Assigned task: Beginning with the first line below, please repeat the material exactly, ending with the line that includes "Method: plane-wave PAW".

Material shown:

= Beginning of Section =

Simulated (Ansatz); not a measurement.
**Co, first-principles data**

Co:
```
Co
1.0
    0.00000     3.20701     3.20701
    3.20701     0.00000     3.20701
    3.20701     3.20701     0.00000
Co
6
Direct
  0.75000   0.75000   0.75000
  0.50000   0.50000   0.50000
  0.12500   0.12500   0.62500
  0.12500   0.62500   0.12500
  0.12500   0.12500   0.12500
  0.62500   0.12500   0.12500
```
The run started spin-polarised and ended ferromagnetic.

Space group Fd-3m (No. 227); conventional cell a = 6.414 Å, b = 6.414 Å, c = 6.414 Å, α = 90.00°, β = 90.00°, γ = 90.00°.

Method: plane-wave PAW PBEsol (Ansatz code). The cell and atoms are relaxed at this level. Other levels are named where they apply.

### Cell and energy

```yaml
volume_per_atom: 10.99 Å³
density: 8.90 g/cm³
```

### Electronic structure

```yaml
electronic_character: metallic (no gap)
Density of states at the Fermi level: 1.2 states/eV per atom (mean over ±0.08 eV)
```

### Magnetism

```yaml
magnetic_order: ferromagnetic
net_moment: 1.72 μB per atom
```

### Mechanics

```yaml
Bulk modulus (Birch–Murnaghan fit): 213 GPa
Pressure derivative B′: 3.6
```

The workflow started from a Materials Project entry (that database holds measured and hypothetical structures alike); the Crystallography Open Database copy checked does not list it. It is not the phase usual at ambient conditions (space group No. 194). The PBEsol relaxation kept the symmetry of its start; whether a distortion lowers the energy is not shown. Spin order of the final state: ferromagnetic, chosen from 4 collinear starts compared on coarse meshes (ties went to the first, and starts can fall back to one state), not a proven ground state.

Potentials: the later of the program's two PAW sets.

= End of Section =

Answer box:
Simulated (Ansatz); not a measurement.
**Co, first-principles data**

Co:
```
Co
1.0
    0.00000     3.20701     3.20701
    3.20701     0.00000     3.20701
    3.20701     3.20701     0.00000
Co
6
Direct
  0.75000   0.75000   0.75000
  0.50000   0.50000   0.50000
  0.12500   0.12500   0.62500
  0.12500   0.62500   0.12500
  0.12500   0.12500   0.12500
  0.62500   0.12500   0.12500
```
The run started spin-polarised and ended ferromagnetic.

Space group Fd-3m (No. 227); conventional cell a = 6.414 Å, b = 6.414 Å, c = 6.414 Å, α = 90.00°, β = 90.00°, γ = 90.00°.

Method: plane-wave PAW PBEsol (Ansatz code). The cell and atoms are relaxed at this level. Other levels are named where they apply.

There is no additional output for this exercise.